**** AVAILABLE DATA

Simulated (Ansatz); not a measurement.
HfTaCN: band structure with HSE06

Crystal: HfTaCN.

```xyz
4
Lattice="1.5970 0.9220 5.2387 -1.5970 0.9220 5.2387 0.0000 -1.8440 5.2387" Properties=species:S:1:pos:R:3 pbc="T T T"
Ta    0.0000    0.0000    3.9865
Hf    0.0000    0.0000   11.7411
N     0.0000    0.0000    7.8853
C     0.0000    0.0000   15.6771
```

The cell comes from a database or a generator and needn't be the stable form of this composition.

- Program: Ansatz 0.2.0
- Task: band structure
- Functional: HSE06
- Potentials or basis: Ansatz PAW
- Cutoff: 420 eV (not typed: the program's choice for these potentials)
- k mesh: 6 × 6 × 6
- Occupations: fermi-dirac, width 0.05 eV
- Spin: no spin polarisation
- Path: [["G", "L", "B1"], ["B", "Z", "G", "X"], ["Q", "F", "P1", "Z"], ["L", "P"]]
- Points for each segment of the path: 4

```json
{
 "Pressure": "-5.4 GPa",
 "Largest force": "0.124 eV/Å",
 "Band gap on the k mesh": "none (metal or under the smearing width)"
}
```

********

**ASSIGNMENT**
Everything from the line with "Crystal: HfTaCN." through the line with "- Potentials or basis: Ansatz PAW" should be written out exactly as it appears above, end lines included, and nothing outside that range.

**ANSWER SPACE**
Crystal: HfTaCN.

```xyz
4
Lattice="1.5970 0.9220 5.2387 -1.5970 0.9220 5.2387 0.0000 -1.8440 5.2387" Properties=species:S:1:pos:R:3 pbc="T T T"
Ta    0.0000    0.0000    3.9865
Hf    0.0000    0.0000   11.7411
N     0.0000    0.0000    7.8853
C     0.0000    0.0000   15.6771
```

The cell comes from a database or a generator and needn't be the stable form of this composition.

- Program: Ansatz 0.2.0
- Task: band structure
- Functional: HSE06
- Potentials or basis: Ansatz PAW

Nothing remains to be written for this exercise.